**Work instruction**
Line by line, transcribe the material shown below exactly.

**Raw data**

════

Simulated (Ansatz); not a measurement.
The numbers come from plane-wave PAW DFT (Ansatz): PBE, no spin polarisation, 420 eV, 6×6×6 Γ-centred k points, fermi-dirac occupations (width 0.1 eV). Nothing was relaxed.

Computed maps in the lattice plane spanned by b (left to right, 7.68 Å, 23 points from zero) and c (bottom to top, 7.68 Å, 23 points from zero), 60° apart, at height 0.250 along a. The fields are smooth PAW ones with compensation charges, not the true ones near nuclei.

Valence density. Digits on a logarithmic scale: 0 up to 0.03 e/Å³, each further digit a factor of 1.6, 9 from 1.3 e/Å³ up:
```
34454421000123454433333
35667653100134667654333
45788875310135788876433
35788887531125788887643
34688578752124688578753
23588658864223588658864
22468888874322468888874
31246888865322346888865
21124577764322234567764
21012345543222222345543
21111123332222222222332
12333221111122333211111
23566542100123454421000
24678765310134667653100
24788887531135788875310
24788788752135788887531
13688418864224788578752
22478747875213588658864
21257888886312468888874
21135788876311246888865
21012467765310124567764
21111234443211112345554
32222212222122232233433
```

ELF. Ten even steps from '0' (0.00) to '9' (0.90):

════

**Written answer**
Simulated (Ansatz); not a measurement.
The numbers come from plane-wave PAW DFT (Ansatz): PBE, no spin polarisation, 420 eV, 6×6×6 Γ-centred k points, fermi-dirac occupations (width 0.1 eV). Nothing was relaxed.

Computed maps in the lattice plane spanned by b (left to right, 7.68 Å, 23 points from zero) and c (bottom to top, 7.68 Å, 23 points from zero), 60° apart, at height 0.250 along a. The fields are smooth PAW ones with compensation charges, not the true ones near nuclei.

Valence density. Digits on a logarithmic scale: 0 up to 0.03 e/Å³, each further digit a factor of 1.6, 9 from 1.3 e/Å³ up:
```
34454421000123454433333
35667653100134667654333
45788875310135788876433
35788887531125788887643
34688578752124688578753
23588658864223588658864
22468888874322468888874
31246888865322346888865
21124577764322234567764
21012345543222222345543
21111123332222222222332
12333221111122333211111
23566542100123454421000
24678765310134667653100
24788887531135788875310
24788788752135788887531
13688418864224788578752
22478747875213588658864
21257888886312468888874
21135788876311246888865
21012467765310124567764
21111234443211112345554
32222212222122232233433
```

ELF. Ten even steps from '0' (0.00) to '9' (0.90):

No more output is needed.